§ **RECORDED INFORMATION**:
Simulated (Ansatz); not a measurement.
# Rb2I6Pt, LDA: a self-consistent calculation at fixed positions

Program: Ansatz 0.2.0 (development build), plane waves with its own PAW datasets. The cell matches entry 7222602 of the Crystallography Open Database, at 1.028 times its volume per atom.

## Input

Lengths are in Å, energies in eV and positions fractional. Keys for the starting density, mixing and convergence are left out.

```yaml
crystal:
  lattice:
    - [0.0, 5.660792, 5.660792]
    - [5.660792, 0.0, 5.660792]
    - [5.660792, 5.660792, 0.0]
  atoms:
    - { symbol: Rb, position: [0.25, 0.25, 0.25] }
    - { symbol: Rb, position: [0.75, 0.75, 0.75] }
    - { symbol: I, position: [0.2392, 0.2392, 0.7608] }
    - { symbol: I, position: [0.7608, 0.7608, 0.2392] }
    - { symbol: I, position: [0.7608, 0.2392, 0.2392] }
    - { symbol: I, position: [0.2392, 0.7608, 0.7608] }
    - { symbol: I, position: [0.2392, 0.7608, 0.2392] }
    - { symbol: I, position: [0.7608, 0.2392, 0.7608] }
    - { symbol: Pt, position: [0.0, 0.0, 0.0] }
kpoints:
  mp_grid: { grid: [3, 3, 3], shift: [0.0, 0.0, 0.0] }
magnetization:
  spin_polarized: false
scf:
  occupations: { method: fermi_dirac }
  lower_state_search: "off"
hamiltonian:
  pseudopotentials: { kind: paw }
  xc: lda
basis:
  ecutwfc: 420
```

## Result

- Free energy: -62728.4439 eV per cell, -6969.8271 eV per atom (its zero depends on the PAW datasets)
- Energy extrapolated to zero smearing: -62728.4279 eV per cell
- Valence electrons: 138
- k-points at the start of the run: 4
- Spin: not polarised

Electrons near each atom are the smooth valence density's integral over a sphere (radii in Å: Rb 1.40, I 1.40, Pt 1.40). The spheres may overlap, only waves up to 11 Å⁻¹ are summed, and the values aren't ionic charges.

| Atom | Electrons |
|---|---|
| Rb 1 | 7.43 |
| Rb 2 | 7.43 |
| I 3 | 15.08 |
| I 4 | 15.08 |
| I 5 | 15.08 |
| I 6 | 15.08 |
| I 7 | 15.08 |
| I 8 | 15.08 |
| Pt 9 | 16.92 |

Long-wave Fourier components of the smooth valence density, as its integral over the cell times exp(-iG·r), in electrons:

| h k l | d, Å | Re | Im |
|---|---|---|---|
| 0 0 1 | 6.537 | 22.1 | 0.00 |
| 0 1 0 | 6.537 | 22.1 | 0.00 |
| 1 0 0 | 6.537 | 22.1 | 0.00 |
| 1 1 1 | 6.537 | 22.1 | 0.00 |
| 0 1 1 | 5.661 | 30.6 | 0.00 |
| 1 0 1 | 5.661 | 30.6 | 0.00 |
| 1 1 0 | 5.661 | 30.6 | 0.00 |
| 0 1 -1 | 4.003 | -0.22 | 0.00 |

§ **ACTIVITY**:
In the listing above, find the line containing "Long-wave Fourier components" and the line containing "0 | 5.661 | 30.6 | 0.00 |". Output them and every line between, exactly, and nothing else.

§ **ANSWER AREA**:
Long-wave Fourier components of the smooth valence density, as its integral over the cell times exp(-iG·r), in electrons:

| h k l | d, Å | Re | Im |
|---|---|---|---|
| 0 0 1 | 6.537 | 22.1 | 0.00 |
| 0 1 0 | 6.537 | 22.1 | 0.00 |
| 1 0 0 | 6.537 | 22.1 | 0.00 |
| 1 1 1 | 6.537 | 22.1 | 0.00 |
| 0 1 1 | 5.661 | 30.6 | 0.00 |
| 1 0 1 | 5.661 | 30.6 | 0.00 |
| 1 1 0 | 5.661 | 30.6 | 0.00 |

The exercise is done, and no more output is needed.